Exercise: Return each line of the material below exactly. Begin at the first and end on the line with "- k-points at the start of the run: 16".

Entries supplied:
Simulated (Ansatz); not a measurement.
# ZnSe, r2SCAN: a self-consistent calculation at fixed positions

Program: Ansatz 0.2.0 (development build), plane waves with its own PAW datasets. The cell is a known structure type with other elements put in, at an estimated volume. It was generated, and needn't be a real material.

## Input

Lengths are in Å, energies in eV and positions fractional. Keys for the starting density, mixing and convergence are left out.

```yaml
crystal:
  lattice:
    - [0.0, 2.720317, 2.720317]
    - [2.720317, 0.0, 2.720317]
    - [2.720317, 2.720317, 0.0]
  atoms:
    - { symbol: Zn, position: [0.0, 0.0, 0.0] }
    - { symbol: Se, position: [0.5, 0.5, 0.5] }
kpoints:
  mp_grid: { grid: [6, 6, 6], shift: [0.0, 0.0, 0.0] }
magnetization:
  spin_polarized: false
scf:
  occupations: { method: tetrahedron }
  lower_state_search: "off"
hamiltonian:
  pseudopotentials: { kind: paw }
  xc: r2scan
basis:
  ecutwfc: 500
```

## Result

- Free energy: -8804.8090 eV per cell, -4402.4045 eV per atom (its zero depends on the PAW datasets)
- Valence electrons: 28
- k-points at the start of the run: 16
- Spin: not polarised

Task answer:
Simulated (Ansatz); not a measurement.
# ZnSe, r2SCAN: a self-consistent calculation at fixed positions

Program: Ansatz 0.2.0 (development build), plane waves with its own PAW datasets. The cell is a known structure type with other elements put in, at an estimated volume. It was generated, and needn't be a real material.

## Input

Lengths are in Å, energies in eV and positions fractional. Keys for the starting density, mixing and convergence are left out.

```yaml
crystal:
  lattice:
    - [0.0, 2.720317, 2.720317]
    - [2.720317, 0.0, 2.720317]
    - [2.720317, 2.720317, 0.0]
  atoms:
    - { symbol: Zn, position: [0.0, 0.0, 0.0] }
    - { symbol: Se, position: [0.5, 0.5, 0.5] }
kpoints:
  mp_grid: { grid: [6, 6, 6], shift: [0.0, 0.0, 0.0] }
magnetization:
  spin_polarized: false
scf:
  occupations: { method: tetrahedron }
  lower_state_search: "off"
hamiltonian:
  pseudopotentials: { kind: paw }
  xc: r2scan
basis:
  ecutwfc: 500
```

## Result

- Free energy: -8804.8090 eV per cell, -4402.4045 eV per atom (its zero depends on the PAW datasets)
- Valence electrons: 28
- k-points at the start of the run: 16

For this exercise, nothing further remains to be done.